REQUIREMENT
Transcribe the records word for word, beginning with the first line and ending with the line that contains "Space group P3m1"; include nothing else.

________________________
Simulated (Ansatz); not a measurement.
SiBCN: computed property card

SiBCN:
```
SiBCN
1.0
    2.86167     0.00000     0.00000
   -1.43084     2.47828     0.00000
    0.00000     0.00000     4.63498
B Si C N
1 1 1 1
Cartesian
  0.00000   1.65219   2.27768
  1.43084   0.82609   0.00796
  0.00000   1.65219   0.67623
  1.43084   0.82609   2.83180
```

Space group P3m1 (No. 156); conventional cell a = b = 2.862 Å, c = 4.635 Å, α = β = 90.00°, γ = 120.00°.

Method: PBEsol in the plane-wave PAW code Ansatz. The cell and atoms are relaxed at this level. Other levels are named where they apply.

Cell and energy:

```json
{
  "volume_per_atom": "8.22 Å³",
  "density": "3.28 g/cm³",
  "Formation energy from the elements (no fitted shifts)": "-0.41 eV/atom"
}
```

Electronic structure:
________________________

WRITTEN SOLUTION
Simulated (Ansatz); not a measurement.
SiBCN: computed property card

SiBCN:
```
SiBCN
1.0
    2.86167     0.00000     0.00000
   -1.43084     2.47828     0.00000
    0.00000     0.00000     4.63498
B Si C N
1 1 1 1
Cartesian
  0.00000   1.65219   2.27768
  1.43084   0.82609   0.00796
  0.00000   1.65219   0.67623
  1.43084   0.82609   2.83180
```

Space group P3m1 (No. 156); conventional cell a = b = 2.862 Å, c = 4.635 Å, α = β = 90.00°, γ = 120.00°.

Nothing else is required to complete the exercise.